Lines from the top of the listing down to the one with "## (3) Cell and atoms relaxed at 4 GPa", inclusive, are to be copied exactly.

Segment Open

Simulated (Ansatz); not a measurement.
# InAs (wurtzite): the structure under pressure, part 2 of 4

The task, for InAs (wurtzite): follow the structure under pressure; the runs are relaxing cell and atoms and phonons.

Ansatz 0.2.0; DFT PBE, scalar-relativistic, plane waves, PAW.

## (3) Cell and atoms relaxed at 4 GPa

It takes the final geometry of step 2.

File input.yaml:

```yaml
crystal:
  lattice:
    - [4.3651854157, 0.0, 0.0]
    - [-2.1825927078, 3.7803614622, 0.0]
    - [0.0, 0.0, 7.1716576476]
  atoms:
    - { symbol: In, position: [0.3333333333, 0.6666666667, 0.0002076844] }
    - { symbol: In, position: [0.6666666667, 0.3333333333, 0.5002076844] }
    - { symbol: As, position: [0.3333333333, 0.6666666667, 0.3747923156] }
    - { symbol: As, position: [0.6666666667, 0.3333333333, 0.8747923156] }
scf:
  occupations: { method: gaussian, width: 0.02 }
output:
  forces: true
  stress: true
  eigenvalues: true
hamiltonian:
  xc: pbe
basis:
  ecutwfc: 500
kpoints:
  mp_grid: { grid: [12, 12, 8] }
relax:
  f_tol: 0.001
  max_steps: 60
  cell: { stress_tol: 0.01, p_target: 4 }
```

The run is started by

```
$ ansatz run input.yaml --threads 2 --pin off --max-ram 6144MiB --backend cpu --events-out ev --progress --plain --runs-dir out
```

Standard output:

Segment Closed

Exercise answer ->
Simulated (Ansatz); not a measurement.
# InAs (wurtzite): the structure under pressure, part 2 of 4

The task, for InAs (wurtzite): follow the structure under pressure; the runs are relaxing cell and atoms and phonons.

Ansatz 0.2.0; DFT PBE, scalar-relativistic, plane waves, PAW.

## (3) Cell and atoms relaxed at 4 GPa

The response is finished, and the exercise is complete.